Assignment: The stretch from the line with "equilibrium volume per atom: 14.21 Å³/atom" through the line with "Note: the relaxation" in the records below: write it out exactly, and nothing else.

Study material:
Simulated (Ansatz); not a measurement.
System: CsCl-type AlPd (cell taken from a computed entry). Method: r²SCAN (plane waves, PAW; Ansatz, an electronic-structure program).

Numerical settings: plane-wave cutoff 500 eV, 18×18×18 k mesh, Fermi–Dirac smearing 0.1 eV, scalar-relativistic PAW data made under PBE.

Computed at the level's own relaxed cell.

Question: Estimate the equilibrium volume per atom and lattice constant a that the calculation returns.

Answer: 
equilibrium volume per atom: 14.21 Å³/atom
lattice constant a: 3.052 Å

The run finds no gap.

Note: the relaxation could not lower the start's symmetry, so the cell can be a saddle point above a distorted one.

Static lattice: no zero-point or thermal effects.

Answer space:
equilibrium volume per atom: 14.21 Å³/atom
lattice constant a: 3.052 Å

The run finds no gap.

Note: the relaxation could not lower the start's symmetry, so the cell can be a saddle point above a distorted one.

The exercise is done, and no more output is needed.